ACTIVITY - Your answer is the listing, printed exactly as given.

····················
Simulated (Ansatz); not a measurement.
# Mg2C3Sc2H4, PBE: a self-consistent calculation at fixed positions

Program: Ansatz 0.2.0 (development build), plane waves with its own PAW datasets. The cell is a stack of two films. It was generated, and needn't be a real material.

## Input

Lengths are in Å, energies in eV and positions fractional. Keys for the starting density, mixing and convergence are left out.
····················

EXERCISE SOLUTION -
Simulated (Ansatz); not a measurement.
# Mg2C3Sc2H4, PBE: a self-consistent calculation at fixed positions

Program: Ansatz 0.2.0 (development build), plane waves with its own PAW datasets. The cell is a stack of two films. It was generated, and needn't be a real material.

## Input

Lengths are in Å, energies in eV and positions fractional. Keys for the starting density, mixing and convergence are left out.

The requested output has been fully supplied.